---------- Excerpted data ----------

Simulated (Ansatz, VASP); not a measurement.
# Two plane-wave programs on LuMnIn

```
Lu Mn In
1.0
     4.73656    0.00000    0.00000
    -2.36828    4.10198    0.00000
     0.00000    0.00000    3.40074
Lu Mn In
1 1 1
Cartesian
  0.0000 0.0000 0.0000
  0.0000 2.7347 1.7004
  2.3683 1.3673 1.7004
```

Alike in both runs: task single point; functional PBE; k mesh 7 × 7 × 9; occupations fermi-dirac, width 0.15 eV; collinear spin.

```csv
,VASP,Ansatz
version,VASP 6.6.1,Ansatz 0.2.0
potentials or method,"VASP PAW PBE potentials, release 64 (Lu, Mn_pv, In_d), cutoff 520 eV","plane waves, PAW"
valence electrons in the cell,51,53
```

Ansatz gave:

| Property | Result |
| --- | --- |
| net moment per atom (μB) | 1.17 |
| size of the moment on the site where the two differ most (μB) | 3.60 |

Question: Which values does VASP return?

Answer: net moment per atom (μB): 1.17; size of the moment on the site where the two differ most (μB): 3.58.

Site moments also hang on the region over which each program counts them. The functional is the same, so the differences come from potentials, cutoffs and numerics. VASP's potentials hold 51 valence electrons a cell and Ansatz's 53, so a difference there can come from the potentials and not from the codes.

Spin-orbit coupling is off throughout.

----------

Action item
Only the lines above, from the first through the one holding "Answer: net moment", are to be output, and they must be copied exactly.

Problem solution
Simulated (Ansatz, VASP); not a measurement.
# Two plane-wave programs on LuMnIn

```
Lu Mn In
1.0
     4.73656    0.00000    0.00000
    -2.36828    4.10198    0.00000
     0.00000    0.00000    3.40074
Lu Mn In
1 1 1
Cartesian
  0.0000 0.0000 0.0000
  0.0000 2.7347 1.7004
  2.3683 1.3673 1.7004
```

Alike in both runs: task single point; functional PBE; k mesh 7 × 7 × 9; occupations fermi-dirac, width 0.15 eV; collinear spin.

```csv
,VASP,Ansatz
version,VASP 6.6.1,Ansatz 0.2.0
potentials or method,"VASP PAW PBE potentials, release 64 (Lu, Mn_pv, In_d), cutoff 520 eV","plane waves, PAW"
valence electrons in the cell,51,53
```

Ansatz gave:

| Property | Result |
| --- | --- |
| net moment per atom (μB) | 1.17 |
| size of the moment on the site where the two differ most (μB) | 3.60 |

Question: Which values does VASP return?

Answer: net moment per atom (μB): 1.17; size of the moment on the site where the two differ most (μB): 3.58.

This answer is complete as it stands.